○ ○ ○ ○ ○ ○ ○

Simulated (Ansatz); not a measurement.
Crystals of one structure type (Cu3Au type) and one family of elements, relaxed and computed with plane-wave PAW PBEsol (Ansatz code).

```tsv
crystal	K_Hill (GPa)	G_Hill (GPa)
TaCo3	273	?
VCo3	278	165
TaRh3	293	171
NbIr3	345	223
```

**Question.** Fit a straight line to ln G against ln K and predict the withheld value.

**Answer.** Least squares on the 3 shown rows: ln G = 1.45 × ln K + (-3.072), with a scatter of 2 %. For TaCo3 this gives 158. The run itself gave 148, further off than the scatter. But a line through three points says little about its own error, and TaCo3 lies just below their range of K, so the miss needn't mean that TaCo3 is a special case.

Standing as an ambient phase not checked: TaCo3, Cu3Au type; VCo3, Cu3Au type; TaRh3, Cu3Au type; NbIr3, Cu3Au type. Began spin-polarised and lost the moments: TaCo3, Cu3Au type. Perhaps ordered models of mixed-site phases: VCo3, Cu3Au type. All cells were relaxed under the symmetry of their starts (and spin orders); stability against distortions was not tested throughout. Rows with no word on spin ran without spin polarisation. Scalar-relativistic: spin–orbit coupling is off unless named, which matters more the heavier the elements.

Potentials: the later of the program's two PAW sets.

○ ○ ○ ○ ○ ○ ○

- **Activity**
Could you reproduce, exactly, every line above from the line with "Crystals of one" to the line with "the withheld value.", and no other line? Both ends count.

- **Answer space**
Crystals of one structure type (Cu3Au type) and one family of elements, relaxed and computed with plane-wave PAW PBEsol (Ansatz code).

```tsv
crystal	K_Hill (GPa)	G_Hill (GPa)
TaCo3	273	?
VCo3	278	165
TaRh3	293	171
NbIr3	345	223
```

**Question.** Fit a straight line to ln G against ln K and predict the withheld value.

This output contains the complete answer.